• **Information shown**:
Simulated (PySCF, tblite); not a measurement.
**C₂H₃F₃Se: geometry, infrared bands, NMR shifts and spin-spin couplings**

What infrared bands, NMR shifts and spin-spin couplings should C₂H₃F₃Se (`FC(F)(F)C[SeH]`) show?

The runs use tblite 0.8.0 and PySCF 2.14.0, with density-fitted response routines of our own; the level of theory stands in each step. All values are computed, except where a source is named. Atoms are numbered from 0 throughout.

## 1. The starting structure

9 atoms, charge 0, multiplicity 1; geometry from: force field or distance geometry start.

• **Work instruction**:
Reproduce the data in full, precisely as given.

• **Written solution**:
Simulated (PySCF, tblite); not a measurement.
**C₂H₃F₃Se: geometry, infrared bands, NMR shifts and spin-spin couplings**

What infrared bands, NMR shifts and spin-spin couplings should C₂H₃F₃Se (`FC(F)(F)C[SeH]`) show?

The runs use tblite 0.8.0 and PySCF 2.14.0, with density-fitted response routines of our own; the level of theory stands in each step. All values are computed, except where a source is named. Atoms are numbered from 0 throughout.

## 1. The starting structure

9 atoms, charge 0, multiplicity 1; geometry from: force field or distance geometry start.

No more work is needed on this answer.